Data shown |
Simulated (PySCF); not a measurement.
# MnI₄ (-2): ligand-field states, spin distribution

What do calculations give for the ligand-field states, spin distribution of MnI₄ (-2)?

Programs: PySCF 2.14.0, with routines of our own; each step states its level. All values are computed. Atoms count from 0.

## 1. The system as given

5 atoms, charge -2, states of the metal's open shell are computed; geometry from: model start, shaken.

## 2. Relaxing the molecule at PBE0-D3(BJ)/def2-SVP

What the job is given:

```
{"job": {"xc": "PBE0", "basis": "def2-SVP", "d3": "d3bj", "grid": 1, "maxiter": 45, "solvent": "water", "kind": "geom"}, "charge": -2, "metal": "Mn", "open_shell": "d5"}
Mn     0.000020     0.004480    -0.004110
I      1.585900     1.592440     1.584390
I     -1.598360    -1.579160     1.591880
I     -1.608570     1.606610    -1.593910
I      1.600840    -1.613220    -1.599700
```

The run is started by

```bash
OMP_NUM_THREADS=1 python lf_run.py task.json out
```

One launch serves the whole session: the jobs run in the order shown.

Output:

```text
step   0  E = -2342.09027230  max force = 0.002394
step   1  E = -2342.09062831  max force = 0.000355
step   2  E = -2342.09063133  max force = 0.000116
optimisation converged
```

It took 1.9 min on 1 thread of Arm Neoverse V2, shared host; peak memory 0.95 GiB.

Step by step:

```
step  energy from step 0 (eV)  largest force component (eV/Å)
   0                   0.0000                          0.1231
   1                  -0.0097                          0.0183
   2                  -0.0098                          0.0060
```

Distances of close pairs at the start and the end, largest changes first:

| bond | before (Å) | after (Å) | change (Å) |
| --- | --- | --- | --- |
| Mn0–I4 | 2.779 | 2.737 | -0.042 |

Exercise |
Repeat the records above line by line, from the first line through the line that contains "## 1. The system as given".

Written solution |
Simulated (PySCF); not a measurement.
# MnI₄ (-2): ligand-field states, spin distribution

What do calculations give for the ligand-field states, spin distribution of MnI₄ (-2)?

Programs: PySCF 2.14.0, with routines of our own; each step states its level. All values are computed. Atoms count from 0.

## 1. The system as given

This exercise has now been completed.